(Records supplied begins)

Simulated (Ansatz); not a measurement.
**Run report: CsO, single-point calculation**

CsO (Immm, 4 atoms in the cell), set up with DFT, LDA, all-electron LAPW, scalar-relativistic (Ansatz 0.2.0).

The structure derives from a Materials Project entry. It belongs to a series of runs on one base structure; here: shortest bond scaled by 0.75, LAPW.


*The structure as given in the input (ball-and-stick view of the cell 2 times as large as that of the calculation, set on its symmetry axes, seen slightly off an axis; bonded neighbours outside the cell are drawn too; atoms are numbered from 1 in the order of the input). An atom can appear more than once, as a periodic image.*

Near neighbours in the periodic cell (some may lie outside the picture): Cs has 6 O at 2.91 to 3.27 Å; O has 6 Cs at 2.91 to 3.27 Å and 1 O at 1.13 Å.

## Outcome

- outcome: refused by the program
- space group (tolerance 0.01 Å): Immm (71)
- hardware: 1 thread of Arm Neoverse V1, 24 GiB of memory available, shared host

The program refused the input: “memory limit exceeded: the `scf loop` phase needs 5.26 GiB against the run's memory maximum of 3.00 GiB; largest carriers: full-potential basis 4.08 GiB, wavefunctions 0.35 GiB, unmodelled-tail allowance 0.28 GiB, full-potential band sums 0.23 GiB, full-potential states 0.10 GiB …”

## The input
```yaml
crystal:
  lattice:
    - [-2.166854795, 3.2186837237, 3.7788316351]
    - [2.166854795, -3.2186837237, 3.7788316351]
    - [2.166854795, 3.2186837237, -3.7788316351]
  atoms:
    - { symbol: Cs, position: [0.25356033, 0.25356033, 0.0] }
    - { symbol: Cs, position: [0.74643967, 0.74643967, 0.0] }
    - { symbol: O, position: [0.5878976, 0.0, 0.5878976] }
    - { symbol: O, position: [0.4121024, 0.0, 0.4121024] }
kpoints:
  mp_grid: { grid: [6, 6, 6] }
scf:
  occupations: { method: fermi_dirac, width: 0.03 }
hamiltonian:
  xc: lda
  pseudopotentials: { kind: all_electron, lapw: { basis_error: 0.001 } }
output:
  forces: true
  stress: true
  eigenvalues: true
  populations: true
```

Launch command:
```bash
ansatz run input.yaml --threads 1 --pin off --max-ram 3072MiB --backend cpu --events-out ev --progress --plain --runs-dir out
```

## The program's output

(Records supplied ends)

• **Work item**
Reproduce word for word only the first line of the listing above and each line after it through the line with "- hardware: 1".

• **Exercise output**
Simulated (Ansatz); not a measurement.
**Run report: CsO, single-point calculation**

CsO (Immm, 4 atoms in the cell), set up with DFT, LDA, all-electron LAPW, scalar-relativistic (Ansatz 0.2.0).

The structure derives from a Materials Project entry. It belongs to a series of runs on one base structure; here: shortest bond scaled by 0.75, LAPW.


*The structure as given in the input (ball-and-stick view of the cell 2 times as large as that of the calculation, set on its symmetry axes, seen slightly off an axis; bonded neighbours outside the cell are drawn too; atoms are numbered from 1 in the order of the input). An atom can appear more than once, as a periodic image.*

Near neighbours in the periodic cell (some may lie outside the picture): Cs has 6 O at 2.91 to 3.27 Å; O has 6 Cs at 2.91 to 3.27 Å and 1 O at 1.13 Å.

## Outcome

- outcome: refused by the program
- space group (tolerance 0.01 Å): Immm (71)
- hardware: 1 thread of Arm Neoverse V1, 24 GiB of memory available, shared host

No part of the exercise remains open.